_Entries shown_
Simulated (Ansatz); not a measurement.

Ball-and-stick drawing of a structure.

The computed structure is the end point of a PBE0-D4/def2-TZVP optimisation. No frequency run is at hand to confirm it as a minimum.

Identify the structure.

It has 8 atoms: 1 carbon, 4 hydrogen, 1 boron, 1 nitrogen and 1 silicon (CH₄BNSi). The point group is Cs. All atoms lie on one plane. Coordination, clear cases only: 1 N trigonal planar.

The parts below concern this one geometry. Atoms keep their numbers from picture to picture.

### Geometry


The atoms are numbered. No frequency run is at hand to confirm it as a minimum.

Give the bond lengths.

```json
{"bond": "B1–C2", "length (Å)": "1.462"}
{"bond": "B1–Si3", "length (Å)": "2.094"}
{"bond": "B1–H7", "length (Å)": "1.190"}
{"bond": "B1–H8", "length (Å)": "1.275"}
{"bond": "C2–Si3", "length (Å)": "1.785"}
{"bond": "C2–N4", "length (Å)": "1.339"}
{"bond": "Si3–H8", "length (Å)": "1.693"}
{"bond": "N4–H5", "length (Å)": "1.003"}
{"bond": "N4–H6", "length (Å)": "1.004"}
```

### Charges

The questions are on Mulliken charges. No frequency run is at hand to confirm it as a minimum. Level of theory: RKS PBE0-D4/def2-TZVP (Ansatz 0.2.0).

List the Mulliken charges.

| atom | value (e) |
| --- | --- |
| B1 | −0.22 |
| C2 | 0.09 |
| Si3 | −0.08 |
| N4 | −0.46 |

_Work item_
Every line of the data is to be retyped without alteration.

_Reply_
Simulated (Ansatz); not a measurement.

Ball-and-stick drawing of a structure.

The computed structure is the end point of a PBE0-D4/def2-TZVP optimisation. No frequency run is at hand to confirm it as a minimum.

Identify the structure.

It has 8 atoms: 1 carbon, 4 hydrogen, 1 boron, 1 nitrogen and 1 silicon (CH₄BNSi). The point group is Cs. All atoms lie on one plane. Coordination, clear cases only: 1 N trigonal planar.

The parts below concern this one geometry. Atoms keep their numbers from picture to picture.

### Geometry


The atoms are numbered. No frequency run is at hand to confirm it as a minimum.

Give the bond lengths.

```json
{"bond": "B1–C2", "length (Å)": "1.462"}
{"bond": "B1–Si3", "length (Å)": "2.094"}
{"bond": "B1–H7", "length (Å)": "1.190"}
{"bond": "B1–H8", "length (Å)": "1.275"}
{"bond": "C2–Si3", "length (Å)": "1.785"}
{"bond": "C2–N4", "length (Å)": "1.339"}
{"bond": "Si3–H8", "length (Å)": "1.693"}
{"bond": "N4–H5", "length (Å)": "1.003"}
{"bond": "N4–H6", "length (Å)": "1.004"}
```

### Charges

The questions are on Mulliken charges. No frequency run is at hand to confirm it as a minimum. Level of theory: RKS PBE0-D4/def2-TZVP (Ansatz 0.2.0).

List the Mulliken charges.

| atom | value (e) |
| --- | --- |
| B1 | −0.22 |
| C2 | 0.09 |
| Si3 | −0.08 |
| N4 | −0.46 |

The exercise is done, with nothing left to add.